■ RECORD SET:
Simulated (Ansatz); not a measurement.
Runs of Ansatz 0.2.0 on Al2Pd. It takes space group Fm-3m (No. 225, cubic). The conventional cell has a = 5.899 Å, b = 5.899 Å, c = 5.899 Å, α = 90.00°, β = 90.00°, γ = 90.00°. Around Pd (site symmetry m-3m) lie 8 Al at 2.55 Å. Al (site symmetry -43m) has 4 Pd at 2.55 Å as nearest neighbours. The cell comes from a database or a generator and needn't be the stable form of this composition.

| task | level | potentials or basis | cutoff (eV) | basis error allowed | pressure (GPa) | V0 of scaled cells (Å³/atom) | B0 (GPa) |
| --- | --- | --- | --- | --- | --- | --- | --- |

■ REQUIREMENT: Nothing in the records above may differ in your copy; retype them in full.

■ ANSWER AREA:
Simulated (Ansatz); not a measurement.
Runs of Ansatz 0.2.0 on Al2Pd. It takes space group Fm-3m (No. 225, cubic). The conventional cell has a = 5.899 Å, b = 5.899 Å, c = 5.899 Å, α = 90.00°, β = 90.00°, γ = 90.00°. Around Pd (site symmetry m-3m) lie 8 Al at 2.55 Å. Al (site symmetry -43m) has 4 Pd at 2.55 Å as nearest neighbours. The cell comes from a database or a generator and needn't be the stable form of this composition.

| task | level | potentials or basis | cutoff (eV) | basis error allowed | pressure (GPa) | V0 of scaled cells (Å³/atom) | B0 (GPa) |
| --- | --- | --- | --- | --- | --- | --- | --- |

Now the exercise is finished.